-- Opening Marker --

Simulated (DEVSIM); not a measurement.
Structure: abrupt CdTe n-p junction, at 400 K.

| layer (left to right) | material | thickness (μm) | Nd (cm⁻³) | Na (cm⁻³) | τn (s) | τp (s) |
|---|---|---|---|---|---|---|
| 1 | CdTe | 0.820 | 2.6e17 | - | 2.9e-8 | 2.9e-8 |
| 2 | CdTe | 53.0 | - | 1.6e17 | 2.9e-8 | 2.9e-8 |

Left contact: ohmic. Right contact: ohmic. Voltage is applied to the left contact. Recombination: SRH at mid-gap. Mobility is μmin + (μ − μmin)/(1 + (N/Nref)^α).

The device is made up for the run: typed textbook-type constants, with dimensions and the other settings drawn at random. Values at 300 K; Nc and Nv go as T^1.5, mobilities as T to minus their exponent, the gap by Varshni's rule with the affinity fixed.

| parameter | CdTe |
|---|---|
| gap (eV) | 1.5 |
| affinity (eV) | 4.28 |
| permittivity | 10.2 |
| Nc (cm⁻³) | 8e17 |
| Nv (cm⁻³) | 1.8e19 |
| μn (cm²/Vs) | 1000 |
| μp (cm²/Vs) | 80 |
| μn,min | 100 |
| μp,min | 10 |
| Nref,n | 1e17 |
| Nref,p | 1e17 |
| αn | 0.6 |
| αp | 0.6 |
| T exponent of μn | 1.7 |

-- Closing Marker --

Retype exactly the lines from the start of the entries through the one with "1.6e17 | 2.9e-8 | 2.9e-8 |"; include both ends.

Simulated (DEVSIM); not a measurement.
Structure: abrupt CdTe n-p junction, at 400 K.

| layer (left to right) | material | thickness (μm) | Nd (cm⁻³) | Na (cm⁻³) | τn (s) | τp (s) |
|---|---|---|---|---|---|---|
| 1 | CdTe | 0.820 | 2.6e17 | - | 2.9e-8 | 2.9e-8 |
| 2 | CdTe | 53.0 | - | 1.6e17 | 2.9e-8 | 2.9e-8 |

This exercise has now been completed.